■ Required action ■
Extract, unchanged, every line from the top of the material below through the line with "## Active or passive", and no more.

■ Extracted information ■
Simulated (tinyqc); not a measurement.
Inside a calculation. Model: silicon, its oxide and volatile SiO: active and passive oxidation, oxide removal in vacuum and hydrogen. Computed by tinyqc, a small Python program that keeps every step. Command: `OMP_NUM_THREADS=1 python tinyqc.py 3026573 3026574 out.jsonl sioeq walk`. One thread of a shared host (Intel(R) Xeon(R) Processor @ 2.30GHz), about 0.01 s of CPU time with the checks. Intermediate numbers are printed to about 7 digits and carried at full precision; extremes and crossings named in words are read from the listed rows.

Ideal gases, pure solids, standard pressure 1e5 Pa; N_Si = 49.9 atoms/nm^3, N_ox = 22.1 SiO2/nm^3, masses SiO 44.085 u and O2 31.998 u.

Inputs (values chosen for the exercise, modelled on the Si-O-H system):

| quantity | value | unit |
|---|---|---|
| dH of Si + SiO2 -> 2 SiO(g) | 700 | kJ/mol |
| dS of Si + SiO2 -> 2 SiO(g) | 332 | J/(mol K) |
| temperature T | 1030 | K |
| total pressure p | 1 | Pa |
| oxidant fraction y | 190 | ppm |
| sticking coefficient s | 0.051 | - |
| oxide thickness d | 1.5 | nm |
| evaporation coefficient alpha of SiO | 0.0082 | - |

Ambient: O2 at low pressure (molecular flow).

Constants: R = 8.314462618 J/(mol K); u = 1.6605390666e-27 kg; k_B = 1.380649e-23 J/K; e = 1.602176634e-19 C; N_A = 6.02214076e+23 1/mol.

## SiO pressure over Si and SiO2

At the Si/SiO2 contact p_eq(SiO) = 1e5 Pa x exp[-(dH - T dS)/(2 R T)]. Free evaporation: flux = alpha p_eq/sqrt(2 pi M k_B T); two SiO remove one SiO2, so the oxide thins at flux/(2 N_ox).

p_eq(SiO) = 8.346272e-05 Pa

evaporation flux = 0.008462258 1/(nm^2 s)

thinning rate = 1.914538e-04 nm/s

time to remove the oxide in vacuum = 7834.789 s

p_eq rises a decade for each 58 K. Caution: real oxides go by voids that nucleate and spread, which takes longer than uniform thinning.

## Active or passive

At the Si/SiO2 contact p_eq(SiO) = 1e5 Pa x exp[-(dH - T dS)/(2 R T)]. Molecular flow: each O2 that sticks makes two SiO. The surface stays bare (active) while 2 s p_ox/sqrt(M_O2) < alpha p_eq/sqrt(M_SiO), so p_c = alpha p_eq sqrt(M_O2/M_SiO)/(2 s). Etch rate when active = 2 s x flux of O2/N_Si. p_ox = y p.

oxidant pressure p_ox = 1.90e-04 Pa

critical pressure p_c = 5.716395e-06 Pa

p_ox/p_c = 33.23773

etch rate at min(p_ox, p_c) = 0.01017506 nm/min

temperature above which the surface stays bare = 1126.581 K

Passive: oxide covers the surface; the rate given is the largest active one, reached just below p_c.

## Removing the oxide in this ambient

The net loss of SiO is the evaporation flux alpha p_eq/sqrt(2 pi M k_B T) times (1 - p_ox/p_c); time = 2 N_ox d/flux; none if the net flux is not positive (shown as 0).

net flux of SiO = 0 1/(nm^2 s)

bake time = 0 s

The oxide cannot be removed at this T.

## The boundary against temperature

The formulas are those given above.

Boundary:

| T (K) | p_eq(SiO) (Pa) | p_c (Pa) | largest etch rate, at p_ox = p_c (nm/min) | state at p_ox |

■ Exercise response ■
Simulated (tinyqc); not a measurement.
Inside a calculation. Model: silicon, its oxide and volatile SiO: active and passive oxidation, oxide removal in vacuum and hydrogen. Computed by tinyqc, a small Python program that keeps every step. Command: `OMP_NUM_THREADS=1 python tinyqc.py 3026573 3026574 out.jsonl sioeq walk`. One thread of a shared host (Intel(R) Xeon(R) Processor @ 2.30GHz), about 0.01 s of CPU time with the checks. Intermediate numbers are printed to about 7 digits and carried at full precision; extremes and crossings named in words are read from the listed rows.

Ideal gases, pure solids, standard pressure 1e5 Pa; N_Si = 49.9 atoms/nm^3, N_ox = 22.1 SiO2/nm^3, masses SiO 44.085 u and O2 31.998 u.

Inputs (values chosen for the exercise, modelled on the Si-O-H system):

| quantity | value | unit |
|---|---|---|
| dH of Si + SiO2 -> 2 SiO(g) | 700 | kJ/mol |
| dS of Si + SiO2 -> 2 SiO(g) | 332 | J/(mol K) |
| temperature T | 1030 | K |
| total pressure p | 1 | Pa |
| oxidant fraction y | 190 | ppm |
| sticking coefficient s | 0.051 | - |
| oxide thickness d | 1.5 | nm |
| evaporation coefficient alpha of SiO | 0.0082 | - |

Ambient: O2 at low pressure (molecular flow).

Constants: R = 8.314462618 J/(mol K); u = 1.6605390666e-27 kg; k_B = 1.380649e-23 J/K; e = 1.602176634e-19 C; N_A = 6.02214076e+23 1/mol.

## SiO pressure over Si and SiO2

At the Si/SiO2 contact p_eq(SiO) = 1e5 Pa x exp[-(dH - T dS)/(2 R T)]. Free evaporation: flux = alpha p_eq/sqrt(2 pi M k_B T); two SiO remove one SiO2, so the oxide thins at flux/(2 N_ox).

p_eq(SiO) = 8.346272e-05 Pa

evaporation flux = 0.008462258 1/(nm^2 s)

thinning rate = 1.914538e-04 nm/s

time to remove the oxide in vacuum = 7834.789 s

p_eq rises a decade for each 58 K. Caution: real oxides go by voids that nucleate and spread, which takes longer than uniform thinning.

## Active or passive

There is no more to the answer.